DATASET RECORDS ::
▽
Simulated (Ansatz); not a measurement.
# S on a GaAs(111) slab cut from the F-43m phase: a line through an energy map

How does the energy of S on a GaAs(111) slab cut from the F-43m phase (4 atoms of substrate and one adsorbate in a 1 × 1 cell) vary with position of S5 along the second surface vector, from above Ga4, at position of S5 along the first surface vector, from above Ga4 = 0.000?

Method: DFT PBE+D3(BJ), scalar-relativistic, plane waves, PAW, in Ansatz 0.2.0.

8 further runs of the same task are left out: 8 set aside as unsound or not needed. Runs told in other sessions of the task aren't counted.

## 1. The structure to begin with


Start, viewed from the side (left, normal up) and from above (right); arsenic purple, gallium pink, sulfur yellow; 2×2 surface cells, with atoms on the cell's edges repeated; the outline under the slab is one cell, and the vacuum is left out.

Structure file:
△

WORK ITEM :: The response must consist of all the data, reproduced without alteration.

ANSWER BOX ::
Simulated (Ansatz); not a measurement.
# S on a GaAs(111) slab cut from the F-43m phase: a line through an energy map

How does the energy of S on a GaAs(111) slab cut from the F-43m phase (4 atoms of substrate and one adsorbate in a 1 × 1 cell) vary with position of S5 along the second surface vector, from above Ga4, at position of S5 along the first surface vector, from above Ga4 = 0.000?

Method: DFT PBE+D3(BJ), scalar-relativistic, plane waves, PAW, in Ansatz 0.2.0.

8 further runs of the same task are left out: 8 set aside as unsound or not needed. Runs told in other sessions of the task aren't counted.

## 1. The structure to begin with


Start, viewed from the side (left, normal up) and from above (right); arsenic purple, gallium pink, sulfur yellow; 2×2 surface cells, with atoms on the cell's edges repeated; the outline under the slab is one cell, and the vacuum is left out.

Structure file:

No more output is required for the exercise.